◇ ◇ ◇ ◇

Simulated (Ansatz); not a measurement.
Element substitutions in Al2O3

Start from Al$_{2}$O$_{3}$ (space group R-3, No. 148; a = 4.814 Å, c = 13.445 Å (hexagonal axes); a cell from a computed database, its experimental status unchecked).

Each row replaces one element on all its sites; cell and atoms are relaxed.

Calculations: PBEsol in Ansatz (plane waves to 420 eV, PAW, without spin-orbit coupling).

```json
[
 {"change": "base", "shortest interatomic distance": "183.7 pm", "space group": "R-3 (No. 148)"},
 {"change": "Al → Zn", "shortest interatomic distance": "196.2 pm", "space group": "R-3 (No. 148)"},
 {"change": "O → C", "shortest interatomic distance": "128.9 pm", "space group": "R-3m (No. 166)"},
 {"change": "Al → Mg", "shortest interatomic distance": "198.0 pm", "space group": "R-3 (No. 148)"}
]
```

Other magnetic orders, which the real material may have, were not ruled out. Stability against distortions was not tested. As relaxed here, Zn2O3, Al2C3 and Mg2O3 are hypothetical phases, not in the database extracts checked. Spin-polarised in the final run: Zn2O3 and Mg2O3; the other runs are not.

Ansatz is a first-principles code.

◇ ◇ ◇ ◇

Assigned task:
Restate word for word the entries above from the line with "Each row replaces" through the line with "Other magnetic orders, which", inclusive, leaving out everything else.

Answer section:
Each row replaces one element on all its sites; cell and atoms are relaxed.

Calculations: PBEsol in Ansatz (plane waves to 420 eV, PAW, without spin-orbit coupling).

```json
[
 {"change": "base", "shortest interatomic distance": "183.7 pm", "space group": "R-3 (No. 148)"},
 {"change": "Al → Zn", "shortest interatomic distance": "196.2 pm", "space group": "R-3 (No. 148)"},
 {"change": "O → C", "shortest interatomic distance": "128.9 pm", "space group": "R-3m (No. 166)"},
 {"change": "Al → Mg", "shortest interatomic distance": "198.0 pm", "space group": "R-3 (No. 148)"}
]
```

Other magnetic orders, which the real material may have, were not ruled out. Stability against distortions was not tested. As relaxed here, Zn2O3, Al2C3 and Mg2O3 are hypothetical phases, not in the database extracts checked. Spin-polarised in the final run: Zn2O3 and Mg2O3; the other runs are not.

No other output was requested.